• • •
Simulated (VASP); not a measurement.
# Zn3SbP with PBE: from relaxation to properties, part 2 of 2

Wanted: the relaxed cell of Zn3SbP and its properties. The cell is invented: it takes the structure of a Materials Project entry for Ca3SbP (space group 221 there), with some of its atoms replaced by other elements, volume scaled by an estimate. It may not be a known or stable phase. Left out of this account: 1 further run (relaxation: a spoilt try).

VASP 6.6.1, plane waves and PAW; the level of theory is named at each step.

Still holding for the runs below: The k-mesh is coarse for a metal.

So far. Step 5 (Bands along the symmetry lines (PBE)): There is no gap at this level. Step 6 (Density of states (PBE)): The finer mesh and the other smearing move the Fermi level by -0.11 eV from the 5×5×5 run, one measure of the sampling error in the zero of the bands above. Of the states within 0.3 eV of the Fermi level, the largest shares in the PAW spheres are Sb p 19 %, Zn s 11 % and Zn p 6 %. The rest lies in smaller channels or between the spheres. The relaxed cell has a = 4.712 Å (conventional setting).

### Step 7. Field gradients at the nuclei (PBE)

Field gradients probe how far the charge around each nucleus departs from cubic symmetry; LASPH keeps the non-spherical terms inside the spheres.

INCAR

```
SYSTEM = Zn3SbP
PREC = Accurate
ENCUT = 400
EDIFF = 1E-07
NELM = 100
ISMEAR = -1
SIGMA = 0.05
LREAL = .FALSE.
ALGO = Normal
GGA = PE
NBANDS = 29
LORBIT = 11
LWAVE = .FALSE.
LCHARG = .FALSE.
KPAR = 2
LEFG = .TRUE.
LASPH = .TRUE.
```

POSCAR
• • •

§ **REQUIRED ACTION**:
Word for word, reproduce the listing from its first line through the line that has "# Zn3SbP with" in it, and go no further.

§ **EXPECTED ANSWER**:
Simulated (VASP); not a measurement.
# Zn3SbP with PBE: from relaxation to properties, part 2 of 2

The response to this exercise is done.